== == ==

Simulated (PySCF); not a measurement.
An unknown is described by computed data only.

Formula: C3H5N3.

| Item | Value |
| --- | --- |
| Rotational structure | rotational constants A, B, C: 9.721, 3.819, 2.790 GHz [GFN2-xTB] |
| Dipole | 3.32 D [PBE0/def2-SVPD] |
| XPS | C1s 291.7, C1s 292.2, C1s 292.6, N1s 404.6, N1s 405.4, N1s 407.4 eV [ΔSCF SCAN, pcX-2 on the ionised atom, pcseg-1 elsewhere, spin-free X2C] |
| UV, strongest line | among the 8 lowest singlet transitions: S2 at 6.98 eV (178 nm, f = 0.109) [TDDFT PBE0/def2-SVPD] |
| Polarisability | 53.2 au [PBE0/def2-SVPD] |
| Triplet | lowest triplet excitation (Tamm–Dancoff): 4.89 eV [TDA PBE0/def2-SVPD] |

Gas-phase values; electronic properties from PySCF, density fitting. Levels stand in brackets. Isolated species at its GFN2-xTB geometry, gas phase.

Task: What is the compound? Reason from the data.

== == ==

Each line of the records must be reproduced exactly.

Simulated (PySCF); not a measurement.
An unknown is described by computed data only.

Formula: C3H5N3.

| Item | Value |
| --- | --- |
| Rotational structure | rotational constants A, B, C: 9.721, 3.819, 2.790 GHz [GFN2-xTB] |
| Dipole | 3.32 D [PBE0/def2-SVPD] |
| XPS | C1s 291.7, C1s 292.2, C1s 292.6, N1s 404.6, N1s 405.4, N1s 407.4 eV [ΔSCF SCAN, pcX-2 on the ionised atom, pcseg-1 elsewhere, spin-free X2C] |
| UV, strongest line | among the 8 lowest singlet transitions: S2 at 6.98 eV (178 nm, f = 0.109) [TDDFT PBE0/def2-SVPD] |
| Polarisability | 53.2 au [PBE0/def2-SVPD] |
| Triplet | lowest triplet excitation (Tamm–Dancoff): 4.89 eV [TDA PBE0/def2-SVPD] |

Gas-phase values; electronic properties from PySCF, density fitting. Levels stand in brackets. Isolated species at its GFN2-xTB geometry, gas phase.

Task: What is the compound? Reason from the data.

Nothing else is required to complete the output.